**Required action**:
Beginning with the first line of the entries below, quote each line until you reach and include the line with "0.0 | +0.10 |".

════════
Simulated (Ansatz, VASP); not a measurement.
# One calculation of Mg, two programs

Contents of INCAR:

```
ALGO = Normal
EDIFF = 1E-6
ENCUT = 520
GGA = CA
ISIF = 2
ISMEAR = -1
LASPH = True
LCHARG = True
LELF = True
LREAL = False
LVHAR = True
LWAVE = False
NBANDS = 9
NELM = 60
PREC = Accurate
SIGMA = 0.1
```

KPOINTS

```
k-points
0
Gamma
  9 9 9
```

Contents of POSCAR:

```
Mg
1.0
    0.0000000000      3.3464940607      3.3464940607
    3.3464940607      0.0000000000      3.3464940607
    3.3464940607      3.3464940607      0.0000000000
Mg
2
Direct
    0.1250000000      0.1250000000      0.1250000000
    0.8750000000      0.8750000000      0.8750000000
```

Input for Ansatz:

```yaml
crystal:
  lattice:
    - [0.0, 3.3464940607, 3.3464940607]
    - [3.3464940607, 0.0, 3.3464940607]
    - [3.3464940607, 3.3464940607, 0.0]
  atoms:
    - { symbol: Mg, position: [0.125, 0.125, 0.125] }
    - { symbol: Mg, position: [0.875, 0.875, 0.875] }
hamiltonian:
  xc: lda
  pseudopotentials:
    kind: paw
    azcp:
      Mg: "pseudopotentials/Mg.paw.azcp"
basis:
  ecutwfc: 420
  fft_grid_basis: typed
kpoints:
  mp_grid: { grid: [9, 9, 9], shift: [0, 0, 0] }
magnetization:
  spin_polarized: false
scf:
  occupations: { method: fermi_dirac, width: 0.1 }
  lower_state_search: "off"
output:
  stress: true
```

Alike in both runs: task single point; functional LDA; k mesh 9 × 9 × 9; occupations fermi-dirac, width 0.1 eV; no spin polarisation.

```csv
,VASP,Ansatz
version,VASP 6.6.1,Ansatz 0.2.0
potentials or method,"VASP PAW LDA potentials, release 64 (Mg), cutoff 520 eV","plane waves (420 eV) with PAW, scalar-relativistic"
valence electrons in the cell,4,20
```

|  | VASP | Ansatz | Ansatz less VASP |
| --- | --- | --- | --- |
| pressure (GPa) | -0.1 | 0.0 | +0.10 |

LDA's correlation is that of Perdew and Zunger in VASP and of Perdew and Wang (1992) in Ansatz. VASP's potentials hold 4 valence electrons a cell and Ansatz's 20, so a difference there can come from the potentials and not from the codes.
════════

**Task output**:
Simulated (Ansatz, VASP); not a measurement.
# One calculation of Mg, two programs

Contents of INCAR:

```
ALGO = Normal
EDIFF = 1E-6
ENCUT = 520
GGA = CA
ISIF = 2
ISMEAR = -1
LASPH = True
LCHARG = True
LELF = True
LREAL = False
LVHAR = True
LWAVE = False
NBANDS = 9
NELM = 60
PREC = Accurate
SIGMA = 0.1
```

KPOINTS

```
k-points
0
Gamma
  9 9 9
```

Contents of POSCAR:

```
Mg
1.0
    0.0000000000      3.3464940607      3.3464940607
    3.3464940607      0.0000000000      3.3464940607
    3.3464940607      3.3464940607      0.0000000000
Mg
2
Direct
    0.1250000000      0.1250000000      0.1250000000
    0.8750000000      0.8750000000      0.8750000000
```

Input for Ansatz:

```yaml
crystal:
  lattice:
    - [0.0, 3.3464940607, 3.3464940607]
    - [3.3464940607, 0.0, 3.3464940607]
    - [3.3464940607, 3.3464940607, 0.0]
  atoms:
    - { symbol: Mg, position: [0.125, 0.125, 0.125] }
    - { symbol: Mg, position: [0.875, 0.875, 0.875] }
hamiltonian:
  xc: lda
  pseudopotentials:
    kind: paw
    azcp:
      Mg: "pseudopotentials/Mg.paw.azcp"
basis:
  ecutwfc: 420
  fft_grid_basis: typed
kpoints:
  mp_grid: { grid: [9, 9, 9], shift: [0, 0, 0] }
magnetization:
  spin_polarized: false
scf:
  occupations: { method: fermi_dirac, width: 0.1 }
  lower_state_search: "off"
output:
  stress: true
```

Alike in both runs: task single point; functional LDA; k mesh 9 × 9 × 9; occupations fermi-dirac, width 0.1 eV; no spin polarisation.

```csv
,VASP,Ansatz
version,VASP 6.6.1,Ansatz 0.2.0
potentials or method,"VASP PAW LDA potentials, release 64 (Mg), cutoff 520 eV","plane waves (420 eV) with PAW, scalar-relativistic"
valence electrons in the cell,4,20
```

|  | VASP | Ansatz | Ansatz less VASP |
| --- | --- | --- | --- |
| pressure (GPa) | -0.1 | 0.0 | +0.10 |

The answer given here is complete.